** Extracted data follows **

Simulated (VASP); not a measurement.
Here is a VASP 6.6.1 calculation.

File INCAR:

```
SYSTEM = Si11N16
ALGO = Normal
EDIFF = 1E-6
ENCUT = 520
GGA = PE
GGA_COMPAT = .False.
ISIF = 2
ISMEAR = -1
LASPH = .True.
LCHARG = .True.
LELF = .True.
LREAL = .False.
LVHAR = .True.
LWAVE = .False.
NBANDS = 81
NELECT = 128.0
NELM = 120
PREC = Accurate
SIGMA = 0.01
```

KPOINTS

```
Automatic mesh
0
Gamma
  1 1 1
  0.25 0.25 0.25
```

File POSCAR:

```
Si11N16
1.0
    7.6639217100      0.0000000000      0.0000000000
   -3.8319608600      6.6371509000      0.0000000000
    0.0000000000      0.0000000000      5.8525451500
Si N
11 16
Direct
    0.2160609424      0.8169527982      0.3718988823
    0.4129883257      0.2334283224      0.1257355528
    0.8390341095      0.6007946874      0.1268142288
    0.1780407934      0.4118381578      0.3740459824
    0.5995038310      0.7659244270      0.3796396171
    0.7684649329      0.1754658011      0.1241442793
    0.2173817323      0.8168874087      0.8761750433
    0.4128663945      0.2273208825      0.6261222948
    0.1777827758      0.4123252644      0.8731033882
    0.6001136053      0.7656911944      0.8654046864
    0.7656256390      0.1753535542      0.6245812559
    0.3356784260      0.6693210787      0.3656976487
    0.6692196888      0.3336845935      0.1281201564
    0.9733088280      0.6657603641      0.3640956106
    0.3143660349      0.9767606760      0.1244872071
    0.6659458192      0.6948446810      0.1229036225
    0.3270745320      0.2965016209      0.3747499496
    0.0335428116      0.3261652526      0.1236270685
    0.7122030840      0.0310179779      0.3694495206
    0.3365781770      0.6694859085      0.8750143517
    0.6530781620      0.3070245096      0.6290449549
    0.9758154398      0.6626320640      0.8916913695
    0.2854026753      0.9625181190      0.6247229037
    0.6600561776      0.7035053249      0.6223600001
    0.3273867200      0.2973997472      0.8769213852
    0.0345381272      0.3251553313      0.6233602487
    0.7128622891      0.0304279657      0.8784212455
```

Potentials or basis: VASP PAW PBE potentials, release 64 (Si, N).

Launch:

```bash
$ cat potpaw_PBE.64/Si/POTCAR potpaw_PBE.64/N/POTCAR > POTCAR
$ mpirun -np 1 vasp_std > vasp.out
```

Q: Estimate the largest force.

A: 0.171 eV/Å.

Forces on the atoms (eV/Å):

** End of Extracted data **

Above are the entries. Copy exactly the part that opens with the line containing "Potentials or basis: VASP" and closes with the line containing "A: 0.171 eV/Å.", and no more.

▶ **Answer space**
Potentials or basis: VASP PAW PBE potentials, release 64 (Si, N).

Launch:

```bash
$ cat potpaw_PBE.64/Si/POTCAR potpaw_PBE.64/N/POTCAR > POTCAR
$ mpirun -np 1 vasp_std > vasp.out
```

Q: Estimate the largest force.

A: 0.171 eV/Å.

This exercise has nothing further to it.